Work task: Please output exactly the part of the records below that opens with the line containing "segregation of F_O**" and closes with the line containing "Program: Ansatz 0.2.0.", both lines included, and nothing else.

# # # # #

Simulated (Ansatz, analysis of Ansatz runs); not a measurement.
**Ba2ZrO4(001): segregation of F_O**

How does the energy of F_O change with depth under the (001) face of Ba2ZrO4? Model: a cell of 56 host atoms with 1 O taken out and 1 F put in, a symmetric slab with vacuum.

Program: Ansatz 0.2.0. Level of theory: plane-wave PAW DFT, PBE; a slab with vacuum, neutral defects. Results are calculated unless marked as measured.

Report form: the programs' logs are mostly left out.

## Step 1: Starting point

# # # # #

Task response:
**Ba2ZrO4(001): segregation of F_O**

How does the energy of F_O change with depth under the (001) face of Ba2ZrO4? Model: a cell of 56 host atoms with 1 O taken out and 1 F put in, a symmetric slab with vacuum.

Program: Ansatz 0.2.0. Level of theory: plane-wave PAW DFT, PBE; a slab with vacuum, neutral defects. Results are calculated unless marked as measured.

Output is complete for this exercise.